● **WORK ITEM**: Until you reach the line containing "Two geometries of", reproduce each line of the listing exactly, please, and include that line as well.

******

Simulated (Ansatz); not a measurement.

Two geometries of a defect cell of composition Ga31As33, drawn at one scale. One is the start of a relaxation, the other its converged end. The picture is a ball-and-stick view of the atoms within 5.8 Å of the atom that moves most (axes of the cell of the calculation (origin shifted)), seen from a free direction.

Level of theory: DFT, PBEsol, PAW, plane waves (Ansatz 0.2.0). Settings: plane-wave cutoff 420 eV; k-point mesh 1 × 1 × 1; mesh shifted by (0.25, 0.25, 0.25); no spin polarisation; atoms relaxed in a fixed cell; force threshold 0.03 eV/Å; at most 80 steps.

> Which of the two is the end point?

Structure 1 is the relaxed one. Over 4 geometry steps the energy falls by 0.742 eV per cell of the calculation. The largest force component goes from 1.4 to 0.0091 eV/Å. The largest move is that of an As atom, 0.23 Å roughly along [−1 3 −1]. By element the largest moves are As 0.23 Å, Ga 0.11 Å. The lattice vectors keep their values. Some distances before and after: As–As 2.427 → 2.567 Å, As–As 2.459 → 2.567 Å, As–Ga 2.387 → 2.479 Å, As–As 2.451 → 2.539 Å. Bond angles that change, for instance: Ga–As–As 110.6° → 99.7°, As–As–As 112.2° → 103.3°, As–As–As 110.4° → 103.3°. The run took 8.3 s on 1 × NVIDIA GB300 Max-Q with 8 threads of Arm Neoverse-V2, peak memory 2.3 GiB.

******

● **EXERCISE OUTPUT**:
Simulated (Ansatz); not a measurement.

Two geometries of a defect cell of composition Ga31As33, drawn at one scale. One is the start of a relaxation, the other its converged end. The picture is a ball-and-stick view of the atoms within 5.8 Å of the atom that moves most (axes of the cell of the calculation (origin shifted)), seen from a free direction.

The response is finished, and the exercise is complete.